Write out the records word for word.

+++

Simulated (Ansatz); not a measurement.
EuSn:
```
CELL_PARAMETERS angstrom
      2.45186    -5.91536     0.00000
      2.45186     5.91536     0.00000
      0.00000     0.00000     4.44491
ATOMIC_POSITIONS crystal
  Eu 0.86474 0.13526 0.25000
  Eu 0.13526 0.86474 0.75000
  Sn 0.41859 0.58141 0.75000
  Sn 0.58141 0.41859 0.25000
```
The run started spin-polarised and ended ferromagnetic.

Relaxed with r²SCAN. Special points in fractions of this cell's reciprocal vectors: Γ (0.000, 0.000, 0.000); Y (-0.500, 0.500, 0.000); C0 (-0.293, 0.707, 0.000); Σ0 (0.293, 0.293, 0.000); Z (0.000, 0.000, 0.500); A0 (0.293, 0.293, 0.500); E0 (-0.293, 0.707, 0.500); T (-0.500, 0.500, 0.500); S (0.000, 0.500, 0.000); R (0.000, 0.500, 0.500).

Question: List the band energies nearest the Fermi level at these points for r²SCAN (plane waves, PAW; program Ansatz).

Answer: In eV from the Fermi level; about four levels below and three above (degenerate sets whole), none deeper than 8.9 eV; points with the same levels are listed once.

+++

Answer area:
Simulated (Ansatz); not a measurement.
EuSn:
```
CELL_PARAMETERS angstrom
      2.45186    -5.91536     0.00000
      2.45186     5.91536     0.00000
      0.00000     0.00000     4.44491
ATOMIC_POSITIONS crystal
  Eu 0.86474 0.13526 0.25000
  Eu 0.13526 0.86474 0.75000
  Sn 0.41859 0.58141 0.75000
  Sn 0.58141 0.41859 0.25000
```
The run started spin-polarised and ended ferromagnetic.

Relaxed with r²SCAN. Special points in fractions of this cell's reciprocal vectors: Γ (0.000, 0.000, 0.000); Y (-0.500, 0.500, 0.000); C0 (-0.293, 0.707, 0.000); Σ0 (0.293, 0.293, 0.000); Z (0.000, 0.000, 0.500); A0 (0.293, 0.293, 0.500); E0 (-0.293, 0.707, 0.500); T (-0.500, 0.500, 0.500); S (0.000, 0.500, 0.000); R (0.000, 0.500, 0.500).

Question: List the band energies nearest the Fermi level at these points for r²SCAN (plane waves, PAW; program Ansatz).

Answer: In eV from the Fermi level; about four levels below and three above (degenerate sets whole), none deeper than 8.9 eV; points with the same levels are listed once.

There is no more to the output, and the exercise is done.